WORK INSTRUCTION
Print out the full listing below, word for word.

_____

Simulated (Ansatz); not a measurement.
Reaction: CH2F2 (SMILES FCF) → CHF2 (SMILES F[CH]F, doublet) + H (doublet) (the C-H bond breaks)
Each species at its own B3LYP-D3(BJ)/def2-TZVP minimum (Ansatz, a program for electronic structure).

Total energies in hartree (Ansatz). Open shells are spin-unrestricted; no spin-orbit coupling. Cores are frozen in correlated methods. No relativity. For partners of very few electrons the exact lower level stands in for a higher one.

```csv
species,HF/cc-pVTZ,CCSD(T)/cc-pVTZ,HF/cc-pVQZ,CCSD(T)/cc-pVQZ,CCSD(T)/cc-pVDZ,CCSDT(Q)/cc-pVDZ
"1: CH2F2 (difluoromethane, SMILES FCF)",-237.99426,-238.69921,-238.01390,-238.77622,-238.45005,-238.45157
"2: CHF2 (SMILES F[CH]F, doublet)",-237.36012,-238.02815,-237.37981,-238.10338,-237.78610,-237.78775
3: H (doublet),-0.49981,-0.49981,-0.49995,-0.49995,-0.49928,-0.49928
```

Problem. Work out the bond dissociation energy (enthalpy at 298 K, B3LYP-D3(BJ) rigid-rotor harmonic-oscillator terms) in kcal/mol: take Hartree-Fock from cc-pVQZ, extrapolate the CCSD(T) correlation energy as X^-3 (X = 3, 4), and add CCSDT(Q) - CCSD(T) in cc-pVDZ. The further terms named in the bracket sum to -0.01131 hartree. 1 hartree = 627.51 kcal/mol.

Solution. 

_____

TASK SOLUTION
Simulated (Ansatz); not a measurement.
Reaction: CH2F2 (SMILES FCF) → CHF2 (SMILES F[CH]F, doublet) + H (doublet) (the C-H bond breaks)
Each species at its own B3LYP-D3(BJ)/def2-TZVP minimum (Ansatz, a program for electronic structure).

Total energies in hartree (Ansatz). Open shells are spin-unrestricted; no spin-orbit coupling. Cores are frozen in correlated methods. No relativity. For partners of very few electrons the exact lower level stands in for a higher one.

```csv
species,HF/cc-pVTZ,CCSD(T)/cc-pVTZ,HF/cc-pVQZ,CCSD(T)/cc-pVQZ,CCSD(T)/cc-pVDZ,CCSDT(Q)/cc-pVDZ
"1: CH2F2 (difluoromethane, SMILES FCF)",-237.99426,-238.69921,-238.01390,-238.77622,-238.45005,-238.45157
"2: CHF2 (SMILES F[CH]F, doublet)",-237.36012,-238.02815,-237.37981,-238.10338,-237.78610,-237.78775
3: H (doublet),-0.49981,-0.49981,-0.49995,-0.49995,-0.49928,-0.49928
```

Problem. Work out the bond dissociation energy (enthalpy at 298 K, B3LYP-D3(BJ) rigid-rotor harmonic-oscillator terms) in kcal/mol: take Hartree-Fock from cc-pVQZ, extrapolate the CCSD(T) correlation energy as X^-3 (X = 3, 4), and add CCSDT(Q) - CCSD(T) in cc-pVDZ. The further terms named in the bracket sum to -0.01131 hartree. 1 hartree = 627.51 kcal/mol.

Solution. 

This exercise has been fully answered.